◇ ◇ ◇ ◇ ◇ ◇ ◇

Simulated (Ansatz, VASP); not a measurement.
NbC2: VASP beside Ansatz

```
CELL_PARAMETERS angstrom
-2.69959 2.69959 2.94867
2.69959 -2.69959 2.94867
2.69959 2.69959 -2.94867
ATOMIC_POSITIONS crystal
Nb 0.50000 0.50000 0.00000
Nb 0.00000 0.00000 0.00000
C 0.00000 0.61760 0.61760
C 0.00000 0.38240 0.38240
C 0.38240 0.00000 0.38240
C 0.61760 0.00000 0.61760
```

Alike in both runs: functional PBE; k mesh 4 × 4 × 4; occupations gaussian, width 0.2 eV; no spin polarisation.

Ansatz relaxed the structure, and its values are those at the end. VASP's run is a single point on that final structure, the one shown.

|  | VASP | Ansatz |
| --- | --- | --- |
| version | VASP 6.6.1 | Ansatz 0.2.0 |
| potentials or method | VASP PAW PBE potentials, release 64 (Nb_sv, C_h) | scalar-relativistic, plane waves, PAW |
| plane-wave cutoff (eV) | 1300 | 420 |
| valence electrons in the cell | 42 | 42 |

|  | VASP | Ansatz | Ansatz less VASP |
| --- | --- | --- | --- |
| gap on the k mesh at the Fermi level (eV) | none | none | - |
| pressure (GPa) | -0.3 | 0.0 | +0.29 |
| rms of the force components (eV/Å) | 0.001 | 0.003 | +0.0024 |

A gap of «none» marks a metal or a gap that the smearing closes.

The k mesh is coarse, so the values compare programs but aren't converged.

◇ ◇ ◇ ◇ ◇ ◇ ◇

→ **Work item**
The full listing should be duplicated exactly, line by line.

→ **Response area**
Simulated (Ansatz, VASP); not a measurement.
NbC2: VASP beside Ansatz

```
CELL_PARAMETERS angstrom
-2.69959 2.69959 2.94867
2.69959 -2.69959 2.94867
2.69959 2.69959 -2.94867
ATOMIC_POSITIONS crystal
Nb 0.50000 0.50000 0.00000
Nb 0.00000 0.00000 0.00000
C 0.00000 0.61760 0.61760
C 0.00000 0.38240 0.38240
C 0.38240 0.00000 0.38240
C 0.61760 0.00000 0.61760
```

Alike in both runs: functional PBE; k mesh 4 × 4 × 4; occupations gaussian, width 0.2 eV; no spin polarisation.

Ansatz relaxed the structure, and its values are those at the end. VASP's run is a single point on that final structure, the one shown.

|  | VASP | Ansatz |
| --- | --- | --- |
| version | VASP 6.6.1 | Ansatz 0.2.0 |
| potentials or method | VASP PAW PBE potentials, release 64 (Nb_sv, C_h) | scalar-relativistic, plane waves, PAW |
| plane-wave cutoff (eV) | 1300 | 420 |
| valence electrons in the cell | 42 | 42 |

|  | VASP | Ansatz | Ansatz less VASP |
| --- | --- | --- | --- |
| gap on the k mesh at the Fermi level (eV) | none | none | - |
| pressure (GPa) | -0.3 | 0.0 | +0.29 |
| rms of the force components (eV/Å) | 0.001 | 0.003 | +0.0024 |

A gap of «none» marks a metal or a gap that the smearing closes.

The k mesh is coarse, so the values compare programs but aren't converged.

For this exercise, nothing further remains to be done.